▸ ACTION ITEM:
The records should be restated exactly from their first line through the line with "## YScO3 (Pnma), nudged" in it.

________

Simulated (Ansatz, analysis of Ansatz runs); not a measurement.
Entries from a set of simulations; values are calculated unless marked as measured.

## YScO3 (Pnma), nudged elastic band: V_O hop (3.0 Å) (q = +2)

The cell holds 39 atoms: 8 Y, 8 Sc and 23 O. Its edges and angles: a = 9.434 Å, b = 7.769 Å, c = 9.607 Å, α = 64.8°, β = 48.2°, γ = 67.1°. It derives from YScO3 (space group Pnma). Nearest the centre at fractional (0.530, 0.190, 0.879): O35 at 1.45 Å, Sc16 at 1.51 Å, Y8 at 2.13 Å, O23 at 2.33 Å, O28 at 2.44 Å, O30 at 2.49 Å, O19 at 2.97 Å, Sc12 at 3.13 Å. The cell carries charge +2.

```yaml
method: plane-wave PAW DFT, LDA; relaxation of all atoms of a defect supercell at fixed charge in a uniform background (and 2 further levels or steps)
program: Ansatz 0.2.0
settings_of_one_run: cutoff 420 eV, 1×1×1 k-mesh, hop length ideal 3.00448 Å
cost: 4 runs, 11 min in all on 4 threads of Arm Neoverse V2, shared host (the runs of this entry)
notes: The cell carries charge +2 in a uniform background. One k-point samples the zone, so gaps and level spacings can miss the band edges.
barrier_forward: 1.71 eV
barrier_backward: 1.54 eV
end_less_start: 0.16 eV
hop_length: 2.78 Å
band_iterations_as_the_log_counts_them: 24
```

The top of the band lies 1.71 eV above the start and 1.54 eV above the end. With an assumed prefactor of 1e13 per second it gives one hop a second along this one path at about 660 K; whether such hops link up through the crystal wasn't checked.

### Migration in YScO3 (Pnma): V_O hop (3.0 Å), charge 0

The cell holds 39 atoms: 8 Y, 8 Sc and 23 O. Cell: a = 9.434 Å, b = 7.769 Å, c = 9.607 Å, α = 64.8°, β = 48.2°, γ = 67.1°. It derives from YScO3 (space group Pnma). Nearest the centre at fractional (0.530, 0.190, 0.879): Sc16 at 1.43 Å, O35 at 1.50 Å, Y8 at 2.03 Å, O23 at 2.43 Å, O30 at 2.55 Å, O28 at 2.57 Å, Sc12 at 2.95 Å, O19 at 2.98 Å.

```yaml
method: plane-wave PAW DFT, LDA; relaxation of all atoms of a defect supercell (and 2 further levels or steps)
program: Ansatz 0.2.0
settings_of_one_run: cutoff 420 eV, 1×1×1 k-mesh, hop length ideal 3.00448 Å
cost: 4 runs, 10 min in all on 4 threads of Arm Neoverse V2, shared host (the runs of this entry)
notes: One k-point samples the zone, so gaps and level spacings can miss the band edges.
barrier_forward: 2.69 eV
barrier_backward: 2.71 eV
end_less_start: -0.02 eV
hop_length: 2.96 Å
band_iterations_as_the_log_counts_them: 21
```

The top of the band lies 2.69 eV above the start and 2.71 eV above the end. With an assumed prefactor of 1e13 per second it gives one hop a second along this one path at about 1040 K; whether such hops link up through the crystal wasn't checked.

________

▸ REPLY:
Simulated (Ansatz, analysis of Ansatz runs); not a measurement.
Entries from a set of simulations; values are calculated unless marked as measured.

## YScO3 (Pnma), nudged elastic band: V_O hop (3.0 Å) (q = +2)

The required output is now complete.